(Entries shown)

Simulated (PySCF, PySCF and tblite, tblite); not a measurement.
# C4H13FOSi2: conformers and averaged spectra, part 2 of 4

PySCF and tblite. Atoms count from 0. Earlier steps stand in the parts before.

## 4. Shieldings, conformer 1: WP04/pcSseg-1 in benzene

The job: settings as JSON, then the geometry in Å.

(End Entries shown)

Action item :: All of the data above should be duplicated exactly.

Answer space ::
Simulated (PySCF, PySCF and tblite, tblite); not a measurement.
# C4H13FOSi2: conformers and averaged spectra, part 2 of 4

PySCF and tblite. Atoms count from 0. Earlier steps stand in the parts before.

## 4. Shieldings, conformer 1: WP04/pcSseg-1 in benzene

The job: settings as JSON, then the geometry in Å.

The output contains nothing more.